TASK ITEM — For the material below, return exactly the lines starting at the line containing "- Valence charge: 22" and ending at the line containing "Answer. s: all-electron -13.7", both ends included, and no others.

>>>

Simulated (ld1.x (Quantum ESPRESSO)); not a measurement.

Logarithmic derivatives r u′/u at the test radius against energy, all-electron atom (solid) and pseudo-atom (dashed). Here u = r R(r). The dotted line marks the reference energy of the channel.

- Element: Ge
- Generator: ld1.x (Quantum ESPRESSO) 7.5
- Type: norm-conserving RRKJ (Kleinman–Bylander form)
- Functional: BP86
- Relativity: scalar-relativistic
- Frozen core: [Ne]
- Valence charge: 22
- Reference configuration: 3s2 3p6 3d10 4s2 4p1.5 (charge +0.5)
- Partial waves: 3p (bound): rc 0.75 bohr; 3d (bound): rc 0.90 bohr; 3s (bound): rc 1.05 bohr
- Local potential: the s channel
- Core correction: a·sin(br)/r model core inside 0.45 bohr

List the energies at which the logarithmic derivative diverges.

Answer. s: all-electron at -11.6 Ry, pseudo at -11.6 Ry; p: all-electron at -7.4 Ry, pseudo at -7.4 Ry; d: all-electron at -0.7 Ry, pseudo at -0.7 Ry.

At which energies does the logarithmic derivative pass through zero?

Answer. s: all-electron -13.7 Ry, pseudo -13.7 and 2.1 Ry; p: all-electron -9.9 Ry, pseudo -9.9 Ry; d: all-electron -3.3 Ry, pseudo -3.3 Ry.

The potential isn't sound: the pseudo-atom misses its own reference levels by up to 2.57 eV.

<<<

WRITTEN SOLUTION —
- Valence charge: 22
- Reference configuration: 3s2 3p6 3d10 4s2 4p1.5 (charge +0.5)
- Partial waves: 3p (bound): rc 0.75 bohr; 3d (bound): rc 0.90 bohr; 3s (bound): rc 1.05 bohr
- Local potential: the s channel
- Core correction: a·sin(br)/r model core inside 0.45 bohr

List the energies at which the logarithmic derivative diverges.

Answer. s: all-electron at -11.6 Ry, pseudo at -11.6 Ry; p: all-electron at -7.4 Ry, pseudo at -7.4 Ry; d: all-electron at -0.7 Ry, pseudo at -0.7 Ry.

At which energies does the logarithmic derivative pass through zero?

Answer. s: all-electron -13.7 Ry, pseudo -13.7 and 2.1 Ry; p: all-electron -9.9 Ry, pseudo -9.9 Ry; d: all-electron -3.3 Ry, pseudo -3.3 Ry.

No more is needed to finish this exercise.